• _WORK INSTRUCTION_
Of the records that follow, copy only the lines from the line containing "What the program" to the line containing "The start was", both included, exactly as written.

• _DATA TO EXAMINE_
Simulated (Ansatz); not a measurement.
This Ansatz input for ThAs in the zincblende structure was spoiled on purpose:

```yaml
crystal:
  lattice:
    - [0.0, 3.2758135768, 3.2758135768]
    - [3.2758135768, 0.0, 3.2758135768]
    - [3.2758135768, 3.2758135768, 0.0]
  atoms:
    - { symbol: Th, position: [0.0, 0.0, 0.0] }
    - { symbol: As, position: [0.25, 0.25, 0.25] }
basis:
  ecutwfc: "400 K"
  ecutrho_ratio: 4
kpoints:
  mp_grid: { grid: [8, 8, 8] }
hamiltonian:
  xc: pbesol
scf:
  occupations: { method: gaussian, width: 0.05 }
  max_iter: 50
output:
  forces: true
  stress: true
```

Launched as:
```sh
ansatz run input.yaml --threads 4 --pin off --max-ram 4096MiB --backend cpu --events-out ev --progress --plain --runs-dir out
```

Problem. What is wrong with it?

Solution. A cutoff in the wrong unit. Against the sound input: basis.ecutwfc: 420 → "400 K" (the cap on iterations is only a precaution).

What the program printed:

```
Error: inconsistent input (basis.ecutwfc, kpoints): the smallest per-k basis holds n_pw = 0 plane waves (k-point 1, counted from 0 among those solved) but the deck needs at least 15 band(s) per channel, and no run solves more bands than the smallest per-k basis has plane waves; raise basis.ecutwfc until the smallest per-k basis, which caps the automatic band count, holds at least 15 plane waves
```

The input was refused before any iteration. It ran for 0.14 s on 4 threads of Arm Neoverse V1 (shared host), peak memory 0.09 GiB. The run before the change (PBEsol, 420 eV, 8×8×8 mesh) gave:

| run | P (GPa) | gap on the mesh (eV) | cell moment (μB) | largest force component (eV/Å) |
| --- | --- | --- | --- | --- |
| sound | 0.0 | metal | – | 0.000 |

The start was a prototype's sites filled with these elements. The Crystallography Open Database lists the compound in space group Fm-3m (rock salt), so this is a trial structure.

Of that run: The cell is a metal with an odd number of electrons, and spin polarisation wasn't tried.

• _ANSWER SECTION_
What the program printed:

```
Error: inconsistent input (basis.ecutwfc, kpoints): the smallest per-k basis holds n_pw = 0 plane waves (k-point 1, counted from 0 among those solved) but the deck needs at least 15 band(s) per channel, and no run solves more bands than the smallest per-k basis has plane waves; raise basis.ecutwfc until the smallest per-k basis, which caps the automatic band count, holds at least 15 plane waves
```

The input was refused before any iteration. It ran for 0.14 s on 4 threads of Arm Neoverse V1 (shared host), peak memory 0.09 GiB. The run before the change (PBEsol, 420 eV, 8×8×8 mesh) gave:

| run | P (GPa) | gap on the mesh (eV) | cell moment (μB) | largest force component (eV/Å) |
| --- | --- | --- | --- | --- |
| sound | 0.0 | metal | – | 0.000 |

The start was a prototype's sites filled with these elements. The Crystallography Open Database lists the compound in space group Fm-3m (rock salt), so this is a trial structure.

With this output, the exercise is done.